▸ **Action item**:
Go through the listing below and reproduce it word for word.

▸ **Study material**:
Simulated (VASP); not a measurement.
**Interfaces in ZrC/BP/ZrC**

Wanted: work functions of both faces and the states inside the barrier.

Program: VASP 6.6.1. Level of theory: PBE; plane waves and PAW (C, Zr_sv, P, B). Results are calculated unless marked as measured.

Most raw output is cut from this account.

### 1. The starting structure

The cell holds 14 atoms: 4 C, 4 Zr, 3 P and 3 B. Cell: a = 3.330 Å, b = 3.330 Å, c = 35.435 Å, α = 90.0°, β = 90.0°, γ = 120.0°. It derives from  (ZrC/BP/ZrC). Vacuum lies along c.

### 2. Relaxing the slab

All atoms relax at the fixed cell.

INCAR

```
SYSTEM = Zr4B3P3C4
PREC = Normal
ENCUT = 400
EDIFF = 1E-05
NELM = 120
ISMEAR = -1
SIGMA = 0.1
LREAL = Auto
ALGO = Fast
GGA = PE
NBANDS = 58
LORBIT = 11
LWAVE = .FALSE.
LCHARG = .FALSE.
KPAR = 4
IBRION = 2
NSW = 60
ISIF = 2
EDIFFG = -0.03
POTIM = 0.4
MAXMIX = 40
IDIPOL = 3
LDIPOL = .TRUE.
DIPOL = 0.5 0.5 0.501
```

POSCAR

▸ **Response box**:
Simulated (VASP); not a measurement.
**Interfaces in ZrC/BP/ZrC**

Wanted: work functions of both faces and the states inside the barrier.

Program: VASP 6.6.1. Level of theory: PBE; plane waves and PAW (C, Zr_sv, P, B). Results are calculated unless marked as measured.

Most raw output is cut from this account.

### 1. The starting structure

The cell holds 14 atoms: 4 C, 4 Zr, 3 P and 3 B. Cell: a = 3.330 Å, b = 3.330 Å, c = 35.435 Å, α = 90.0°, β = 90.0°, γ = 120.0°. It derives from  (ZrC/BP/ZrC). Vacuum lies along c.

### 2. Relaxing the slab

All atoms relax at the fixed cell.

INCAR

```
SYSTEM = Zr4B3P3C4
PREC = Normal
ENCUT = 400
EDIFF = 1E-05
NELM = 120
ISMEAR = -1
SIGMA = 0.1
LREAL = Auto
ALGO = Fast
GGA = PE
NBANDS = 58
LORBIT = 11
LWAVE = .FALSE.
LCHARG = .FALSE.
KPAR = 4
IBRION = 2
NSW = 60
ISIF = 2
EDIFFG = -0.03
POTIM = 0.4
MAXMIX = 40
IDIPOL = 3
LDIPOL = .TRUE.
DIPOL = 0.5 0.5 0.501
```

POSCAR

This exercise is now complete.